(REQUIREMENT): Take the lines below between the one holding "Method: DFT PBE, scalar-relativistic, plane" and the one holding "## 2. A first look at the start (candidate A)", inclusive, and copy them exactly. Add nothing.

========================================================================

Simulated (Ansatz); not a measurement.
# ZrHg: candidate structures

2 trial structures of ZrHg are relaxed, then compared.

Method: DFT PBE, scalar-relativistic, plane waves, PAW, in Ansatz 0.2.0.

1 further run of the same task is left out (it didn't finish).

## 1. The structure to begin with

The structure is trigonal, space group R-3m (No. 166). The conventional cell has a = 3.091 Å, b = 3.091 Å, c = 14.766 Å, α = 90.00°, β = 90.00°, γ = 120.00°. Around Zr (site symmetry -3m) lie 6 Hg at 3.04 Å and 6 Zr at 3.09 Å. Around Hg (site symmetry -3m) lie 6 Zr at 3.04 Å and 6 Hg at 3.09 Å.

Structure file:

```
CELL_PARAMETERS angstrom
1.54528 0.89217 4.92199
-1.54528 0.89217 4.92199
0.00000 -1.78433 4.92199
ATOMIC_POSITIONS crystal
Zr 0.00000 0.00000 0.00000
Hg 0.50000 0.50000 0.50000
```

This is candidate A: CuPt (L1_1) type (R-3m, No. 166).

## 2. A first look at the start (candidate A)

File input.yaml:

========================================================================

(TASK RESULT):
Method: DFT PBE, scalar-relativistic, plane waves, PAW, in Ansatz 0.2.0.

1 further run of the same task is left out (it didn't finish).

## 1. The structure to begin with

The structure is trigonal, space group R-3m (No. 166). The conventional cell has a = 3.091 Å, b = 3.091 Å, c = 14.766 Å, α = 90.00°, β = 90.00°, γ = 120.00°. Around Zr (site symmetry -3m) lie 6 Hg at 3.04 Å and 6 Zr at 3.09 Å. Around Hg (site symmetry -3m) lie 6 Zr at 3.04 Å and 6 Hg at 3.09 Å.

Structure file:

```
CELL_PARAMETERS angstrom
1.54528 0.89217 4.92199
-1.54528 0.89217 4.92199
0.00000 -1.78433 4.92199
ATOMIC_POSITIONS crystal
Zr 0.00000 0.00000 0.00000
Hg 0.50000 0.50000 0.50000
```

This is candidate A: CuPt (L1_1) type (R-3m, No. 166).

## 2. A first look at the start (candidate A)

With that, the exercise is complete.